Given information:
►

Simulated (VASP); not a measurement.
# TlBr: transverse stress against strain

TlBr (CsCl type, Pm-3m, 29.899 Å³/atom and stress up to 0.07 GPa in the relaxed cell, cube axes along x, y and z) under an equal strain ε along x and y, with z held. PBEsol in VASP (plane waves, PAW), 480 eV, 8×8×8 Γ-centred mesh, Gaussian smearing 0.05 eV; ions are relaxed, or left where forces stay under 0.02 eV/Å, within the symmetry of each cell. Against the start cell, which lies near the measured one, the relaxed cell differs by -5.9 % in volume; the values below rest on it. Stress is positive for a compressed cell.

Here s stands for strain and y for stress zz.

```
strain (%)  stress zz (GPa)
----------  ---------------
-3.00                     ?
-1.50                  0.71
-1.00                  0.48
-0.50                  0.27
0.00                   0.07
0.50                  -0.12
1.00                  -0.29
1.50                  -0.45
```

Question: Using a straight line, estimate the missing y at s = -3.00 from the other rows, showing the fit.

◄

Brief: The full set of entries above needs to be restated word for word.

Your response:
Simulated (VASP); not a measurement.
# TlBr: transverse stress against strain

TlBr (CsCl type, Pm-3m, 29.899 Å³/atom and stress up to 0.07 GPa in the relaxed cell, cube axes along x, y and z) under an equal strain ε along x and y, with z held. PBEsol in VASP (plane waves, PAW), 480 eV, 8×8×8 Γ-centred mesh, Gaussian smearing 0.05 eV; ions are relaxed, or left where forces stay under 0.02 eV/Å, within the symmetry of each cell. Against the start cell, which lies near the measured one, the relaxed cell differs by -5.9 % in volume; the values below rest on it. Stress is positive for a compressed cell.

Here s stands for strain and y for stress zz.

```
strain (%)  stress zz (GPa)
----------  ---------------
-3.00                     ?
-1.50                  0.71
-1.00                  0.48
-0.50                  0.27
0.00                   0.07
0.50                  -0.12
1.00                  -0.29
1.50                  -0.45
```

Question: Using a straight line, estimate the missing y at s = -3.00 from the other rows, showing the fit.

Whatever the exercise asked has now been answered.